#####

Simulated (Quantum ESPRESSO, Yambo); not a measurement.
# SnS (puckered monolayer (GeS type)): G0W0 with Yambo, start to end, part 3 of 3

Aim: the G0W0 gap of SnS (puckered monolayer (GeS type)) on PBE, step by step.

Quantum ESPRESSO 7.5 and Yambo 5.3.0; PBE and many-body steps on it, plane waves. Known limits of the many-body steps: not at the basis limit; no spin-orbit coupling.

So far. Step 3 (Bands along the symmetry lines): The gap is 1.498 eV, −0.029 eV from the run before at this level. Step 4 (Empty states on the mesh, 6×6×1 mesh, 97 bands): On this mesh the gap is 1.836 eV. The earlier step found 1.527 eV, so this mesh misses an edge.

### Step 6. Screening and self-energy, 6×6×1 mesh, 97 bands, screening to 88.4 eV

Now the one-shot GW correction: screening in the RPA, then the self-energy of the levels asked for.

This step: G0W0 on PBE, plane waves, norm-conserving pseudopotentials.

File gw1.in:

#####

# Assigned task:
Of all the entries above, retype exactly the lines from the line with "### Step 6." to the line with "This step: G0W0", both included, and no others.

# Solution:
### Step 6. Screening and self-energy, 6×6×1 mesh, 97 bands, screening to 88.4 eV

Now the one-shot GW correction: screening in the RPA, then the self-energy of the levels asked for.

This step: G0W0 on PBE, plane waves, norm-conserving pseudopotentials.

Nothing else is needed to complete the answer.